## Work instruction
Only the lines from the start of the entries through the line with "width 0.02 eV |" are wanted; please output them exactly.

## Information given
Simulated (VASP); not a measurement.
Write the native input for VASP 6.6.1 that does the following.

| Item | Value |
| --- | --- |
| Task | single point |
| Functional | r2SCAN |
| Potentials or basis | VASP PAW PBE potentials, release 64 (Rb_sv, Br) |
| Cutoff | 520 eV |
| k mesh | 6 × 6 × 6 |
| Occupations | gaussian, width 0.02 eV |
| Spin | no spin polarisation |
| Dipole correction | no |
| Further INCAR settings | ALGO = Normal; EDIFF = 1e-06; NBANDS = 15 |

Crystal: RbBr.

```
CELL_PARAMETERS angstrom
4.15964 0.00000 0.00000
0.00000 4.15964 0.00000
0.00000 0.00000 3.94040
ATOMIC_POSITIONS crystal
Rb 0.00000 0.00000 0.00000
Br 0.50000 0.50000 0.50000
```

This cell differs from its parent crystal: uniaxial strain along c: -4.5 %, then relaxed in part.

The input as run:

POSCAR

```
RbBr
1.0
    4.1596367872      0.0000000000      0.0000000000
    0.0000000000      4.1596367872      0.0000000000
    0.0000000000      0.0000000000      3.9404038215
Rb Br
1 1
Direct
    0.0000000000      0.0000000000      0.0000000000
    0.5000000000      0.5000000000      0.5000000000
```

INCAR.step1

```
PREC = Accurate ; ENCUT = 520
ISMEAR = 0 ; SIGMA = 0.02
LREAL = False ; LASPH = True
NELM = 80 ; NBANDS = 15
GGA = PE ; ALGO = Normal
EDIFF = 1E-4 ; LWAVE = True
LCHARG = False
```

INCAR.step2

## Response box
Simulated (VASP); not a measurement.
Write the native input for VASP 6.6.1 that does the following.

| Item | Value |
| --- | --- |
| Task | single point |
| Functional | r2SCAN |
| Potentials or basis | VASP PAW PBE potentials, release 64 (Rb_sv, Br) |
| Cutoff | 520 eV |
| k mesh | 6 × 6 × 6 |
| Occupations | gaussian, width 0.02 eV |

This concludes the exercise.